An exact reproduction of the data below is the required answer.

[Opening Dataset excerpts section]
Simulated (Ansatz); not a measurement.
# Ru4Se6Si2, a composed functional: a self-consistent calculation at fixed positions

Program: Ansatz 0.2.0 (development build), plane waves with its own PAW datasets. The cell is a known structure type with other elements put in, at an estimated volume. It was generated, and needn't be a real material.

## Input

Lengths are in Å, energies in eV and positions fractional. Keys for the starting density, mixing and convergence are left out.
[Closing Dataset excerpts section]

Reply:
Simulated (Ansatz); not a measurement.
# Ru4Se6Si2, a composed functional: a self-consistent calculation at fixed positions

Program: Ansatz 0.2.0 (development build), plane waves with its own PAW datasets. The cell is a known structure type with other elements put in, at an estimated volume. It was generated, and needn't be a real material.

## Input

Lengths are in Å, energies in eV and positions fractional. Keys for the starting density, mixing and convergence are left out.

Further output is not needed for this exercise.